[ASSIGNED TASK] Copy out all of the records, exactly as they appear.

--- START ---
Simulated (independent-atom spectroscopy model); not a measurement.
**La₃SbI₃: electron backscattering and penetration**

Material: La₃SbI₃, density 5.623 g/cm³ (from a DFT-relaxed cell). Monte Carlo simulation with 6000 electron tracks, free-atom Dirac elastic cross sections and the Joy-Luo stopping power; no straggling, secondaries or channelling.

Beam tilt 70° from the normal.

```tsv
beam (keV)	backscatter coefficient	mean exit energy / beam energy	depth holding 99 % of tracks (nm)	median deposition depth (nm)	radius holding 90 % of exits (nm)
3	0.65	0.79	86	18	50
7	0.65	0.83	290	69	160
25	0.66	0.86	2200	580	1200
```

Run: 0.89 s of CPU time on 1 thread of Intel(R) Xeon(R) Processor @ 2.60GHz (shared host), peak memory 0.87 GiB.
--- END ---

[RESPONSE AREA]
Simulated (independent-atom spectroscopy model); not a measurement.
**La₃SbI₃: electron backscattering and penetration**

Material: La₃SbI₃, density 5.623 g/cm³ (from a DFT-relaxed cell). Monte Carlo simulation with 6000 electron tracks, free-atom Dirac elastic cross sections and the Joy-Luo stopping power; no straggling, secondaries or channelling.

Beam tilt 70° from the normal.

```tsv
beam (keV)	backscatter coefficient	mean exit energy / beam energy	depth holding 99 % of tracks (nm)	median deposition depth (nm)	radius holding 90 % of exits (nm)
3	0.65	0.79	86	18	50
7	0.65	0.83	290	69	160
25	0.66	0.86	2200	580	1200
```

Run: 0.89 s of CPU time on 1 thread of Intel(R) Xeon(R) Processor @ 2.60GHz (shared host), peak memory 0.87 GiB.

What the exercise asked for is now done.